## Activity
In the listing below, find the line with "xtb 6.7.1, GFN2-xTB: Ti(NEt2)2(H)2" and the line with "Charge 0 and". Repeat those two lines and all lines between them exactly.

## Dataset extract
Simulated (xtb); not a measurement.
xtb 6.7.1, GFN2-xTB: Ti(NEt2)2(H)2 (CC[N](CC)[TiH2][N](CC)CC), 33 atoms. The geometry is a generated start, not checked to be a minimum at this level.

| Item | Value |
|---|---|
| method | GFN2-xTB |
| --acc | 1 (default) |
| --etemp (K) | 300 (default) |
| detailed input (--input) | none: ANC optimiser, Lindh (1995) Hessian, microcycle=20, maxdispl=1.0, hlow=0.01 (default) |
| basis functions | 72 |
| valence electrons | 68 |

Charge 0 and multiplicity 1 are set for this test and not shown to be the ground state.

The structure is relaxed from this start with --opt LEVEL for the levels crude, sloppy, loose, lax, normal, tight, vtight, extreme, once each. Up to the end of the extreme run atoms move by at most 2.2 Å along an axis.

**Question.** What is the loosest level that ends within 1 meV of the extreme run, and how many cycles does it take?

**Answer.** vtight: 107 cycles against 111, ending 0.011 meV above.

## Exercise solution
xtb 6.7.1, GFN2-xTB: Ti(NEt2)2(H)2 (CC[N](CC)[TiH2][N](CC)CC), 33 atoms. The geometry is a generated start, not checked to be a minimum at this level.

| Item | Value |
|---|---|
| method | GFN2-xTB |
| --acc | 1 (default) |
| --etemp (K) | 300 (default) |
| detailed input (--input) | none: ANC optimiser, Lindh (1995) Hessian, microcycle=20, maxdispl=1.0, hlow=0.01 (default) |
| basis functions | 72 |
| valence electrons | 68 |

Charge 0 and multiplicity 1 are set for this test and not shown to be the ground state.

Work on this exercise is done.